== Data for review

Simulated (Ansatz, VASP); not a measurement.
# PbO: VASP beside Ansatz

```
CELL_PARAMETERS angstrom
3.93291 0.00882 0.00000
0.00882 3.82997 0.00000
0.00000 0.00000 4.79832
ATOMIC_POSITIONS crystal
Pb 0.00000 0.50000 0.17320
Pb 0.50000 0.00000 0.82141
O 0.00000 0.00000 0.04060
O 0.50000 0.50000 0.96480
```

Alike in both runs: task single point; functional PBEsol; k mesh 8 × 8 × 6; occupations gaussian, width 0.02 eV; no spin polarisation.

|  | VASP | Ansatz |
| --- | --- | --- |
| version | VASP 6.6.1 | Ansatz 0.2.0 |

====

* _Required action_: Reproduce all the entries above. Match them exactly.

* _Answer space_:
Simulated (Ansatz, VASP); not a measurement.
# PbO: VASP beside Ansatz

```
CELL_PARAMETERS angstrom
3.93291 0.00882 0.00000
0.00882 3.82997 0.00000
0.00000 0.00000 4.79832
ATOMIC_POSITIONS crystal
Pb 0.00000 0.50000 0.17320
Pb 0.50000 0.00000 0.82141
O 0.00000 0.00000 0.04060
O 0.50000 0.50000 0.96480
```

Alike in both runs: task single point; functional PBEsol; k mesh 8 × 8 × 6; occupations gaussian, width 0.02 eV; no spin polarisation.

|  | VASP | Ansatz |
| --- | --- | --- |
| version | VASP 6.6.1 | Ansatz 0.2.0 |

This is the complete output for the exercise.